►

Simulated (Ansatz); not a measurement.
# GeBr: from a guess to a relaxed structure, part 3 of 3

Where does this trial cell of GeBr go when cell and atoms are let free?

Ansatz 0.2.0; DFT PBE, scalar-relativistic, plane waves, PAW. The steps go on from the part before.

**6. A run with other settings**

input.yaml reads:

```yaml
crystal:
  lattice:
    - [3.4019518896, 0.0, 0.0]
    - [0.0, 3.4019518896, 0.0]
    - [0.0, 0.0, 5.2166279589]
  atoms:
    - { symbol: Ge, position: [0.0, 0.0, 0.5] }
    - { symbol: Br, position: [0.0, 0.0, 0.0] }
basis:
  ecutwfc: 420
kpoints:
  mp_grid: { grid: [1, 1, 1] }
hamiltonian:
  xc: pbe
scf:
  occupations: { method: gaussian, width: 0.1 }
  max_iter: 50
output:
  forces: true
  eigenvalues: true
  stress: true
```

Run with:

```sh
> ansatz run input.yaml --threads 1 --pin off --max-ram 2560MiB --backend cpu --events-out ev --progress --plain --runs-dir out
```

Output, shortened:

◄

▶ **Assigned task**: Exactly repeat the lines running from the top of the listing to the line bearing "Ansatz 0.2.0; DFT", both of those lines included, and only them.

▶ **Expected answer**:
Simulated (Ansatz); not a measurement.
# GeBr: from a guess to a relaxed structure, part 3 of 3

Where does this trial cell of GeBr go when cell and atoms are let free?

Ansatz 0.2.0; DFT PBE, scalar-relativistic, plane waves, PAW. The steps go on from the part before.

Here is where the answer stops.